## Material shown
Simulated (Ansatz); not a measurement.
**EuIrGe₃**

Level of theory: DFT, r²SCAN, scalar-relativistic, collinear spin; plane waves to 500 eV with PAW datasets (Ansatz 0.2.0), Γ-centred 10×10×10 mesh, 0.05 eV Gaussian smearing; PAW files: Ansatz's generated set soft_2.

## Work request
Each line of the listing should be reproduced without any alteration.

## Response area
Simulated (Ansatz); not a measurement.
**EuIrGe₃**

Level of theory: DFT, r²SCAN, scalar-relativistic, collinear spin; plane waves to 500 eV with PAW datasets (Ansatz 0.2.0), Γ-centred 10×10×10 mesh, 0.05 eV Gaussian smearing; PAW files: Ansatz's generated set soft_2.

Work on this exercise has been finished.